__________

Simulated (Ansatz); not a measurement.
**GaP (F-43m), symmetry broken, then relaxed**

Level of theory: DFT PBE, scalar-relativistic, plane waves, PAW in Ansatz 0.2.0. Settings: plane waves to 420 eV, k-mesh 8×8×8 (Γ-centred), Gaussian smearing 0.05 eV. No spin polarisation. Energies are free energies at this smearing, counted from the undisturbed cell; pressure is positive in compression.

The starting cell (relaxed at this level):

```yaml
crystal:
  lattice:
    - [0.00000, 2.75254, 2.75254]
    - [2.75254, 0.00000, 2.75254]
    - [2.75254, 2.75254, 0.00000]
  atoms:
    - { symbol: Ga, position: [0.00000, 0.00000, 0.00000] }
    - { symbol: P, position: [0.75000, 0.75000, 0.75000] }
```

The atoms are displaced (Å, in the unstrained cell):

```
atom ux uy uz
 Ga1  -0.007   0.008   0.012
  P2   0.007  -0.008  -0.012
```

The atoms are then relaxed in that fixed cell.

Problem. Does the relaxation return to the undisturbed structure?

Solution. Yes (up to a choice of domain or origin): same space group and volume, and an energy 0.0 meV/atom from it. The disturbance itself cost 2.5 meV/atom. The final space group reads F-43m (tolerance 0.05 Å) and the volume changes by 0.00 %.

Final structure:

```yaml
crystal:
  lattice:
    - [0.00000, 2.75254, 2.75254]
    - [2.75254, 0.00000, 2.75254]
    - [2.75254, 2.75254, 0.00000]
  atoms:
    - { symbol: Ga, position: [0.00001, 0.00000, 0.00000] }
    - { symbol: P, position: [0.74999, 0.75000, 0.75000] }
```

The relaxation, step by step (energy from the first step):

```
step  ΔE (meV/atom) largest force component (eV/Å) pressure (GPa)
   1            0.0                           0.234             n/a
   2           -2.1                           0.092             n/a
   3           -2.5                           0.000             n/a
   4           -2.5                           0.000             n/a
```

__________

▶ **BRIEF**: The answer should hold only the lines from the start of the records above through the line containing "broken, then relaxed**", each set down exactly.

▶ **EXPECTED ANSWER**:
Simulated (Ansatz); not a measurement.
**GaP (F-43m), symmetry broken, then relaxed**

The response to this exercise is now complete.